■ WORK INSTRUCTION
Line by line, print the records exactly.

■ AVAILABLE DATA
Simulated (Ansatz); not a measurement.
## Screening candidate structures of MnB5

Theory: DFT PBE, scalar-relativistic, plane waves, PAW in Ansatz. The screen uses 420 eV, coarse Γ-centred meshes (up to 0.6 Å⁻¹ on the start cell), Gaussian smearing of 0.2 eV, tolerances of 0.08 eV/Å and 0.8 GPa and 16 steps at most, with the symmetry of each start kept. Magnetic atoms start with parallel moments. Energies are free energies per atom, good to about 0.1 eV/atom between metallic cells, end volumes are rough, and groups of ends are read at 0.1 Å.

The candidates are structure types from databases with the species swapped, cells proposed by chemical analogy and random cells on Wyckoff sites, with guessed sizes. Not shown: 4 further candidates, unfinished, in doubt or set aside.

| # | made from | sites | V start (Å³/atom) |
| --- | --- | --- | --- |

■ ANSWER SECTION
Simulated (Ansatz); not a measurement.
## Screening candidate structures of MnB5

Theory: DFT PBE, scalar-relativistic, plane waves, PAW in Ansatz. The screen uses 420 eV, coarse Γ-centred meshes (up to 0.6 Å⁻¹ on the start cell), Gaussian smearing of 0.2 eV, tolerances of 0.08 eV/Å and 0.8 GPa and 16 steps at most, with the symmetry of each start kept. Magnetic atoms start with parallel moments. Energies are free energies per atom, good to about 0.1 eV/atom between metallic cells, end volumes are rough, and groups of ends are read at 0.1 Å.

The candidates are structure types from databases with the species swapped, cells proposed by chemical analogy and random cells on Wyckoff sites, with guessed sizes. Not shown: 4 further candidates, unfinished, in doubt or set aside.

| # | made from | sites | V start (Å³/atom) |
| --- | --- | --- | --- |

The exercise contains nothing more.